Supplied material:
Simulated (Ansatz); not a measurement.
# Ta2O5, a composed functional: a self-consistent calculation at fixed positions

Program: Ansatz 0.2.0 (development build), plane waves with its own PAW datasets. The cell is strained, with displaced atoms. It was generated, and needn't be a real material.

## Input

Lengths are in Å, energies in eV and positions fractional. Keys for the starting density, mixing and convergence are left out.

Work instruction: Extract the listing in its entirety, matching it exactly.

Task response:
Simulated (Ansatz); not a measurement.
# Ta2O5, a composed functional: a self-consistent calculation at fixed positions

Program: Ansatz 0.2.0 (development build), plane waves with its own PAW datasets. The cell is strained, with displaced atoms. It was generated, and needn't be a real material.

## Input

Lengths are in Å, energies in eV and positions fractional. Keys for the starting density, mixing and convergence are left out.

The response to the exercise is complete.